### Assignment:
Your answer must consist of exactly the lines below, starting with the line with "The same path" and going on through the line with "Run 2: converged", and nothing else.

### Source data:
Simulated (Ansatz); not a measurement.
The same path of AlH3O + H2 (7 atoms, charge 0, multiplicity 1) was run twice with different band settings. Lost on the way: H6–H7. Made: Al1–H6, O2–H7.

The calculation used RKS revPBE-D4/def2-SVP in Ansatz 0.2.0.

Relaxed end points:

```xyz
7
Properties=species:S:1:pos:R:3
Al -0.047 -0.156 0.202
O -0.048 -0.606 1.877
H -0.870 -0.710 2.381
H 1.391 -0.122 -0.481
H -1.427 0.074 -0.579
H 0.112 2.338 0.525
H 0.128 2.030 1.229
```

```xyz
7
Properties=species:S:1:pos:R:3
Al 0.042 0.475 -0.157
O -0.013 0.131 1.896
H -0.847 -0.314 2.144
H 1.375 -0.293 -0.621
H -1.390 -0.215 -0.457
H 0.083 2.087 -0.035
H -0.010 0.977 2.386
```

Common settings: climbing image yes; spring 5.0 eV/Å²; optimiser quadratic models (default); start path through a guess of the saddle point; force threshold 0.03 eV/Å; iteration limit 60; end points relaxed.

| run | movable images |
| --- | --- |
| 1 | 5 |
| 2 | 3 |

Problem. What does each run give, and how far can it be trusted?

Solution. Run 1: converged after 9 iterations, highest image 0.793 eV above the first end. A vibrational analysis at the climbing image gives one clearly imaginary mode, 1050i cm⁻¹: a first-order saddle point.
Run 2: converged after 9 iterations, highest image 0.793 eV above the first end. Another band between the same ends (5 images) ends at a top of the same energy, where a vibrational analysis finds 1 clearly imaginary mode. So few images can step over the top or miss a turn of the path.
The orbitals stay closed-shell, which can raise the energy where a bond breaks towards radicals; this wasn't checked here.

### Written reply:
The same path of AlH3O + H2 (7 atoms, charge 0, multiplicity 1) was run twice with different band settings. Lost on the way: H6–H7. Made: Al1–H6, O2–H7.

The calculation used RKS revPBE-D4/def2-SVP in Ansatz 0.2.0.

Relaxed end points:

```xyz
7
Properties=species:S:1:pos:R:3
Al -0.047 -0.156 0.202
O -0.048 -0.606 1.877
H -0.870 -0.710 2.381
H 1.391 -0.122 -0.481
H -1.427 0.074 -0.579
H 0.112 2.338 0.525
H 0.128 2.030 1.229
```

```xyz
7
Properties=species:S:1:pos:R:3
Al 0.042 0.475 -0.157
O -0.013 0.131 1.896
H -0.847 -0.314 2.144
H 1.375 -0.293 -0.621
H -1.390 -0.215 -0.457
H 0.083 2.087 -0.035
H -0.010 0.977 2.386
```

Common settings: climbing image yes; spring 5.0 eV/Å²; optimiser quadratic models (default); start path through a guess of the saddle point; force threshold 0.03 eV/Å; iteration limit 60; end points relaxed.

| run | movable images |
| --- | --- |
| 1 | 5 |
| 2 | 3 |

Problem. What does each run give, and how far can it be trusted?

Solution. Run 1: converged after 9 iterations, highest image 0.793 eV above the first end. A vibrational analysis at the climbing image gives one clearly imaginary mode, 1050i cm⁻¹: a first-order saddle point.
Run 2: converged after 9 iterations, highest image 0.793 eV above the first end. Another band between the same ends (5 images) ends at a top of the same energy, where a vibrational analysis finds 1 clearly imaginary mode. So few images can step over the top or miss a turn of the path.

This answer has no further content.